▸ **REQUIREMENT**:
Write out the material below exactly, with no line missing.

▸ **DATASET ENTRIES**:
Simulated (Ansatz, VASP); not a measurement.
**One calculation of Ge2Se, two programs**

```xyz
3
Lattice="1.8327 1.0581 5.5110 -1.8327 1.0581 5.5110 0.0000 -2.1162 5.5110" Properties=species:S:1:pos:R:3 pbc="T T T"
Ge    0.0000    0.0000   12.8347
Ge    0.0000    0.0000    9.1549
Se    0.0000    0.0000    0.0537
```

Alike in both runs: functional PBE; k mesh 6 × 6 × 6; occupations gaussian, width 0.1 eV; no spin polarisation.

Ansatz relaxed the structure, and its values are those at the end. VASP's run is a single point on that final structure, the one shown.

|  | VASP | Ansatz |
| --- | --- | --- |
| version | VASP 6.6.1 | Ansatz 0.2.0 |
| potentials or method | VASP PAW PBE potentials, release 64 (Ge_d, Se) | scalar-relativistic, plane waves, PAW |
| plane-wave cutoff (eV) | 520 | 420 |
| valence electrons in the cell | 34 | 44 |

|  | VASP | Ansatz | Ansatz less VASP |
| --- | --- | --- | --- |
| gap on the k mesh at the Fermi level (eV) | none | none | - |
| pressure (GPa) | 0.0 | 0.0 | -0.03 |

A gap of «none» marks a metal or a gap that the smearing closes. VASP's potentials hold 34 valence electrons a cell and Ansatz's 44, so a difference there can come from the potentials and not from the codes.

▸ **WORKED SOLUTION**:
Simulated (Ansatz, VASP); not a measurement.
**One calculation of Ge2Se, two programs**

```xyz
3
Lattice="1.8327 1.0581 5.5110 -1.8327 1.0581 5.5110 0.0000 -2.1162 5.5110" Properties=species:S:1:pos:R:3 pbc="T T T"
Ge    0.0000    0.0000   12.8347
Ge    0.0000    0.0000    9.1549
Se    0.0000    0.0000    0.0537
```

Alike in both runs: functional PBE; k mesh 6 × 6 × 6; occupations gaussian, width 0.1 eV; no spin polarisation.

Ansatz relaxed the structure, and its values are those at the end. VASP's run is a single point on that final structure, the one shown.

|  | VASP | Ansatz |
| --- | --- | --- |
| version | VASP 6.6.1 | Ansatz 0.2.0 |
| potentials or method | VASP PAW PBE potentials, release 64 (Ge_d, Se) | scalar-relativistic, plane waves, PAW |
| plane-wave cutoff (eV) | 520 | 420 |
| valence electrons in the cell | 34 | 44 |

|  | VASP | Ansatz | Ansatz less VASP |
| --- | --- | --- | --- |
| gap on the k mesh at the Fermi level (eV) | none | none | - |
| pressure (GPa) | 0.0 | 0.0 | -0.03 |

A gap of «none» marks a metal or a gap that the smearing closes. VASP's potentials hold 34 valence electrons a cell and Ansatz's 44, so a difference there can come from the potentials and not from the codes.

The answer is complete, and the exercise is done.